Required action »
Please repeat the data shown below, word for word.

[[ Provided records, beginning ]]
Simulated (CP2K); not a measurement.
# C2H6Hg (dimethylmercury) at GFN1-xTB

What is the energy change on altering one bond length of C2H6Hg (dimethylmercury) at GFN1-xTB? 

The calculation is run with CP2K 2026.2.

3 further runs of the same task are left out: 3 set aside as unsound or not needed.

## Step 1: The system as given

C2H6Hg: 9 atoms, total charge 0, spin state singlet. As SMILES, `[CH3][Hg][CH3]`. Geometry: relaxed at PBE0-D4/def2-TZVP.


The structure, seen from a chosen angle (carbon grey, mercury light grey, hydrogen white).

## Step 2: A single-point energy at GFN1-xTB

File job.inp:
[[ Provided records, end ]]

Written solution »
Simulated (CP2K); not a measurement.
# C2H6Hg (dimethylmercury) at GFN1-xTB

What is the energy change on altering one bond length of C2H6Hg (dimethylmercury) at GFN1-xTB? 

The calculation is run with CP2K 2026.2.

3 further runs of the same task are left out: 3 set aside as unsound or not needed.

## Step 1: The system as given

C2H6Hg: 9 atoms, total charge 0, spin state singlet. As SMILES, `[CH3][Hg][CH3]`. Geometry: relaxed at PBE0-D4/def2-TZVP.


The structure, seen from a chosen angle (carbon grey, mercury light grey, hydrogen white).

## Step 2: A single-point energy at GFN1-xTB

File job.inp:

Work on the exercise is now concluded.